■ ASSIGNMENT
Below is a listing. Write out exactly its lines between the one holding "Method: Ansatz 0.2.0, isolated" and the one holding "Which candidate gave the map?", inclusive.

■ LISTED ENTRIES
********

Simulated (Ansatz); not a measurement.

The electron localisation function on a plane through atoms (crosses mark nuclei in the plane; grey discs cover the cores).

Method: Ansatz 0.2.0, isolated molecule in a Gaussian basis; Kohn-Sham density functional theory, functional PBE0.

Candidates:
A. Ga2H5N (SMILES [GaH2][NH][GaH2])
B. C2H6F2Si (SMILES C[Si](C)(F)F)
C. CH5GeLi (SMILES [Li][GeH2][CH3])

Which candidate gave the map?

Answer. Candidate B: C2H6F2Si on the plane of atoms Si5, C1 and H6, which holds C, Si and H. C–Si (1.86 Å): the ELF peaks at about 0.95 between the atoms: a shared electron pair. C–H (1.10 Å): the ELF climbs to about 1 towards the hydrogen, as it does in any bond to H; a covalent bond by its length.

********

■ EXERCISE OUTPUT
Method: Ansatz 0.2.0, isolated molecule in a Gaussian basis; Kohn-Sham density functional theory, functional PBE0.

Candidates:
A. Ga2H5N (SMILES [GaH2][NH][GaH2])
B. C2H6F2Si (SMILES C[Si](C)(F)F)
C. CH5GeLi (SMILES [Li][GeH2][CH3])

Which candidate gave the map?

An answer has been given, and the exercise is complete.